INFORMATION SHOWN:
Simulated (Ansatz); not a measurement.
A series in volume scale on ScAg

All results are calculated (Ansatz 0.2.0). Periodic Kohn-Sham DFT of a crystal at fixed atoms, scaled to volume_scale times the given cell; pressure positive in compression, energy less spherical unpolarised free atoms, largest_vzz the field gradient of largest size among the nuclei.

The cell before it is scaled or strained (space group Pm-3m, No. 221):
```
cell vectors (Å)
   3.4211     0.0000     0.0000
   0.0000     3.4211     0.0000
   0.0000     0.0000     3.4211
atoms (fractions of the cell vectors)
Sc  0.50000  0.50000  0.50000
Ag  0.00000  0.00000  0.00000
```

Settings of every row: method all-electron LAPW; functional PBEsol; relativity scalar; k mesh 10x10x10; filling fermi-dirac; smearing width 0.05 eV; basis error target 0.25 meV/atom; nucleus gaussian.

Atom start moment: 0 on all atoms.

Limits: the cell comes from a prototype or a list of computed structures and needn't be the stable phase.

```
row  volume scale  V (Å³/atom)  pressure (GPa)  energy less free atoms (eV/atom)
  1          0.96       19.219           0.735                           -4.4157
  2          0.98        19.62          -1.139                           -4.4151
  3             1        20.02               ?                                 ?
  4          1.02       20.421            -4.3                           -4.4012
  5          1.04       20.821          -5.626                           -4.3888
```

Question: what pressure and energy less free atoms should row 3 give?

BRIEF: Here the job is to output the lines from the start of the material through the line with "All results are", inclusive, exactly and with nothing else.

REPLY:
Simulated (Ansatz); not a measurement.
A series in volume scale on ScAg

All results are calculated (Ansatz 0.2.0). Periodic Kohn-Sham DFT of a crystal at fixed atoms, scaled to volume_scale times the given cell; pressure positive in compression, energy less spherical unpolarised free atoms, largest_vzz the field gradient of largest size among the nuclei.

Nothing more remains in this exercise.